### Required action
Go through the listing and retype each line exactly.

### Material shown
■ ■ ■ ■ ■ ■ ■

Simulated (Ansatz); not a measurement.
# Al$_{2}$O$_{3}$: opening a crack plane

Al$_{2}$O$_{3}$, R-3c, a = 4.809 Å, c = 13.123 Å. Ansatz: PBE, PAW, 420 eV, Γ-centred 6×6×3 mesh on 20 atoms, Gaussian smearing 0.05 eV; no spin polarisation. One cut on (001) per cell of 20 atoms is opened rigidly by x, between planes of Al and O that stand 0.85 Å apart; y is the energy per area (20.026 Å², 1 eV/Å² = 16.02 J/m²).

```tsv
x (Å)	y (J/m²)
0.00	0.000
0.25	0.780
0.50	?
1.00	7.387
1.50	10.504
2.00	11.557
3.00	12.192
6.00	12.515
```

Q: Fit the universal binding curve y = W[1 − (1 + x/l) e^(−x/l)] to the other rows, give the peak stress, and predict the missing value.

■ ■ ■ ■ ■ ■ ■

### Answer box
Simulated (Ansatz); not a measurement.
# Al$_{2}$O$_{3}$: opening a crack plane

Al$_{2}$O$_{3}$, R-3c, a = 4.809 Å, c = 13.123 Å. Ansatz: PBE, PAW, 420 eV, Γ-centred 6×6×3 mesh on 20 atoms, Gaussian smearing 0.05 eV; no spin polarisation. One cut on (001) per cell of 20 atoms is opened rigidly by x, between planes of Al and O that stand 0.85 Å apart; y is the energy per area (20.026 Å², 1 eV/Å² = 16.02 J/m²).

```tsv
x (Å)	y (J/m²)
0.00	0.000
0.25	0.780
0.50	?
1.00	7.387
1.50	10.504
2.00	11.557
3.00	12.192
6.00	12.515
```

Q: Fit the universal binding curve y = W[1 − (1 + x/l) e^(−x/l)] to the other rows, give the peak stress, and predict the missing value.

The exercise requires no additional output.